Source material ::
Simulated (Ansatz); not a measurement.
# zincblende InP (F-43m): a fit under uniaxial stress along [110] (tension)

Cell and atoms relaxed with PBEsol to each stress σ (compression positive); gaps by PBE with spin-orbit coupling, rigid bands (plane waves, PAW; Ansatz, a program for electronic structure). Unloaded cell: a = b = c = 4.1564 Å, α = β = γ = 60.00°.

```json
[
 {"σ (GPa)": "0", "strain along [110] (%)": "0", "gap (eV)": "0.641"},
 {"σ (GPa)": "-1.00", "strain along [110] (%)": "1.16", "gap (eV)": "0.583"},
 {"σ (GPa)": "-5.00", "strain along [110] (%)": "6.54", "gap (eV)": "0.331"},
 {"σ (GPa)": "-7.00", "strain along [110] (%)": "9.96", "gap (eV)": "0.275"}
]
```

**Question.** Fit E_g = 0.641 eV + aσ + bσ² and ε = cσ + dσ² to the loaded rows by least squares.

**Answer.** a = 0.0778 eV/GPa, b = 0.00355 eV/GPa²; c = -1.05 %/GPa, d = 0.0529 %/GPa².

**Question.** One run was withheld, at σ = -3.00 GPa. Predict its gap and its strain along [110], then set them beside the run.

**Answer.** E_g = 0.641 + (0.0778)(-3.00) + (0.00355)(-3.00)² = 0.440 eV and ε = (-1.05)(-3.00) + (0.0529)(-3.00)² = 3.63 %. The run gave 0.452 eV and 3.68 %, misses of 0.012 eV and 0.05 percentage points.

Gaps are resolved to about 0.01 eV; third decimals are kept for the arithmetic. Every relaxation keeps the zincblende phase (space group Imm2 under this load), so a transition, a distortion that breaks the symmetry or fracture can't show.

Assignment :: Make an exact copy of the material above.

Task result ::
Simulated (Ansatz); not a measurement.
# zincblende InP (F-43m): a fit under uniaxial stress along [110] (tension)

Cell and atoms relaxed with PBEsol to each stress σ (compression positive); gaps by PBE with spin-orbit coupling, rigid bands (plane waves, PAW; Ansatz, a program for electronic structure). Unloaded cell: a = b = c = 4.1564 Å, α = β = γ = 60.00°.

```json
[
 {"σ (GPa)": "0", "strain along [110] (%)": "0", "gap (eV)": "0.641"},
 {"σ (GPa)": "-1.00", "strain along [110] (%)": "1.16", "gap (eV)": "0.583"},
 {"σ (GPa)": "-5.00", "strain along [110] (%)": "6.54", "gap (eV)": "0.331"},
 {"σ (GPa)": "-7.00", "strain along [110] (%)": "9.96", "gap (eV)": "0.275"}
]
```

**Question.** Fit E_g = 0.641 eV + aσ + bσ² and ε = cσ + dσ² to the loaded rows by least squares.

**Answer.** a = 0.0778 eV/GPa, b = 0.00355 eV/GPa²; c = -1.05 %/GPa, d = 0.0529 %/GPa².

**Question.** One run was withheld, at σ = -3.00 GPa. Predict its gap and its strain along [110], then set them beside the run.

**Answer.** E_g = 0.641 + (0.0778)(-3.00) + (0.00355)(-3.00)² = 0.440 eV and ε = (-1.05)(-3.00) + (0.0529)(-3.00)² = 3.63 %. The run gave 0.452 eV and 3.68 %, misses of 0.012 eV and 0.05 percentage points.

Gaps are resolved to about 0.01 eV; third decimals are kept for the arithmetic. Every relaxation keeps the zincblende phase (space group Imm2 under this load), so a transition, a distortion that breaks the symmetry or fracture can't show.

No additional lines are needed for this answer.